#### [Exercise]
Please repeat the lines below exactly. Begin with the line containing "Method: DFT r2SCAN, scalar-relativistic, plane" and go on through the line containing "Stress is positive".

■ ■ ■ ■
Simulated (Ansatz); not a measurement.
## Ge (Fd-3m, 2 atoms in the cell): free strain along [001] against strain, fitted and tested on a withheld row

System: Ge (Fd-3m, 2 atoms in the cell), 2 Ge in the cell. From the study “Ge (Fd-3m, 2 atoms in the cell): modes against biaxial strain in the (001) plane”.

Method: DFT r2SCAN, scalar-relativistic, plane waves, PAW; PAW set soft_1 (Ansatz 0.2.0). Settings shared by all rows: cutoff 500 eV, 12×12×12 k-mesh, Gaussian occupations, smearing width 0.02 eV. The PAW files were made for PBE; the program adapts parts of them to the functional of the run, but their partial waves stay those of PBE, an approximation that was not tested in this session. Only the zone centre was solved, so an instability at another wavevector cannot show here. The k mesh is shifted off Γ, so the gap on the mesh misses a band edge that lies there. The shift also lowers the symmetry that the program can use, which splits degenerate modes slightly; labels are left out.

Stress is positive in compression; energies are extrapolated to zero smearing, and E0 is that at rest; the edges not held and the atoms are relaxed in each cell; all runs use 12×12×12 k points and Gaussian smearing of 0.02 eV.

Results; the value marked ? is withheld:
■ ■ ■ ■

#### [Task answer]
Method: DFT r2SCAN, scalar-relativistic, plane waves, PAW; PAW set soft_1 (Ansatz 0.2.0). Settings shared by all rows: cutoff 500 eV, 12×12×12 k-mesh, Gaussian occupations, smearing width 0.02 eV. The PAW files were made for PBE; the program adapts parts of them to the functional of the run, but their partial waves stay those of PBE, an approximation that was not tested in this session. Only the zone centre was solved, so an instability at another wavevector cannot show here. The k mesh is shifted off Γ, so the gap on the mesh misses a band edge that lies there. The shift also lowers the symmetry that the program can use, which splits degenerate modes slightly; labels are left out.

Stress is positive in compression; energies are extrapolated to zero smearing, and E0 is that at rest; the edges not held and the atoms are relaxed in each cell; all runs use 12×12×12 k points and Gaussian smearing of 0.02 eV.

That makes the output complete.